##########
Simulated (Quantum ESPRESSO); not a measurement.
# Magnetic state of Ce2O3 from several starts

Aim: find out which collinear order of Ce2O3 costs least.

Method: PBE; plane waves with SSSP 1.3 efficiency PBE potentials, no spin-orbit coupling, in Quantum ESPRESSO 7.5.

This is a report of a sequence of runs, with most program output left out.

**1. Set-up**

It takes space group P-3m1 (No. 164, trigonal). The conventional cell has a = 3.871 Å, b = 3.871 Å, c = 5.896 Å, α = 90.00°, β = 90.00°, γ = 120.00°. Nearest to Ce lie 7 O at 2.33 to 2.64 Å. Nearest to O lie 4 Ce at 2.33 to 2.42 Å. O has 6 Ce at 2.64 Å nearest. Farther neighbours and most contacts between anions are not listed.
##########

## Action item
Extract every entry above as it appears.

## Answer space
Simulated (Quantum ESPRESSO); not a measurement.
# Magnetic state of Ce2O3 from several starts

Aim: find out which collinear order of Ce2O3 costs least.

Method: PBE; plane waves with SSSP 1.3 efficiency PBE potentials, no spin-orbit coupling, in Quantum ESPRESSO 7.5.

This is a report of a sequence of runs, with most program output left out.

**1. Set-up**

It takes space group P-3m1 (No. 164, trigonal). The conventional cell has a = 3.871 Å, b = 3.871 Å, c = 5.896 Å, α = 90.00°, β = 90.00°, γ = 120.00°. Nearest to Ce lie 7 O at 2.33 to 2.64 Å. Nearest to O lie 4 Ce at 2.33 to 2.42 Å. O has 6 Ce at 2.64 Å nearest. Farther neighbours and most contacts between anions are not listed.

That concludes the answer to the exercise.